___ Data ___

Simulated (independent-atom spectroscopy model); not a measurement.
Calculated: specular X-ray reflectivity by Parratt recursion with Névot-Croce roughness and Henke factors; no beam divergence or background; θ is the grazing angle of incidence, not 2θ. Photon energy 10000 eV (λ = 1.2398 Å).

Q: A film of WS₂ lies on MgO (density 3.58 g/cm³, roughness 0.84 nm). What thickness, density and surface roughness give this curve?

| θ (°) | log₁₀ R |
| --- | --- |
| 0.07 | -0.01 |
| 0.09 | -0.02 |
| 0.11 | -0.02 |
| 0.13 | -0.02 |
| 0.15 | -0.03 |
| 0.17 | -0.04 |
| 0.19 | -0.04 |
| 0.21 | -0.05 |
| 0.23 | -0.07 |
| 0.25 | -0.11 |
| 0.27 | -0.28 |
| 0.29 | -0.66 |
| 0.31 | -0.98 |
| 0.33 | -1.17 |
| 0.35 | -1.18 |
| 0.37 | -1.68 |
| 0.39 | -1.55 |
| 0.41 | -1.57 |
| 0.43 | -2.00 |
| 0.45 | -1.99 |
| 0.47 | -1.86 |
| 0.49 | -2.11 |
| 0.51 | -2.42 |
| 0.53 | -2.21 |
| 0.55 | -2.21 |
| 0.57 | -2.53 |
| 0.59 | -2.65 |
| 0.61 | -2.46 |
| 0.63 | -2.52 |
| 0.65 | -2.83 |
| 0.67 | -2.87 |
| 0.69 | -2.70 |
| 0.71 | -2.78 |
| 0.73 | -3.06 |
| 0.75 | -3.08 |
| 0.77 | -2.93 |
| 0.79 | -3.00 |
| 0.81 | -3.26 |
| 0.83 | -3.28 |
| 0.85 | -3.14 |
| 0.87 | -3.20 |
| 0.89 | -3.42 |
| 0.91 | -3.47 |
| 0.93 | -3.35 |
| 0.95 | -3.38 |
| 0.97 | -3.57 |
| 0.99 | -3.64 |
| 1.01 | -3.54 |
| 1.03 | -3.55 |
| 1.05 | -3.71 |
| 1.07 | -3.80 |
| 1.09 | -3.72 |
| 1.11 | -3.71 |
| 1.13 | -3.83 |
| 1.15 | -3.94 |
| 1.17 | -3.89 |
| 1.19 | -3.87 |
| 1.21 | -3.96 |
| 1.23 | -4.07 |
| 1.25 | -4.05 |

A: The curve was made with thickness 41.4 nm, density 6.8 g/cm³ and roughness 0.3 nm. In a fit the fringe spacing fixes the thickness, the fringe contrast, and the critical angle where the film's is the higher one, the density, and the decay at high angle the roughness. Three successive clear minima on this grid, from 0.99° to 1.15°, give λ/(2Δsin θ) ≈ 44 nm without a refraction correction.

___

▸ **Action item**:
Using the data above, reproduce exactly the lines from the line that contains "0.67 | -2.87 |" through the line that contains "1.25 | -4.05 |", including both.

▸ **Task answer**:
| 0.67 | -2.87 |
| 0.69 | -2.70 |
| 0.71 | -2.78 |
| 0.73 | -3.06 |
| 0.75 | -3.08 |
| 0.77 | -2.93 |
| 0.79 | -3.00 |
| 0.81 | -3.26 |
| 0.83 | -3.28 |
| 0.85 | -3.14 |
| 0.87 | -3.20 |
| 0.89 | -3.42 |
| 0.91 | -3.47 |
| 0.93 | -3.35 |
| 0.95 | -3.38 |
| 0.97 | -3.57 |
| 0.99 | -3.64 |
| 1.01 | -3.54 |
| 1.03 | -3.55 |
| 1.05 | -3.71 |
| 1.07 | -3.80 |
| 1.09 | -3.72 |
| 1.11 | -3.71 |
| 1.13 | -3.83 |
| 1.15 | -3.94 |
| 1.17 | -3.89 |
| 1.19 | -3.87 |
| 1.21 | -3.96 |
| 1.23 | -4.07 |
| 1.25 | -4.05 |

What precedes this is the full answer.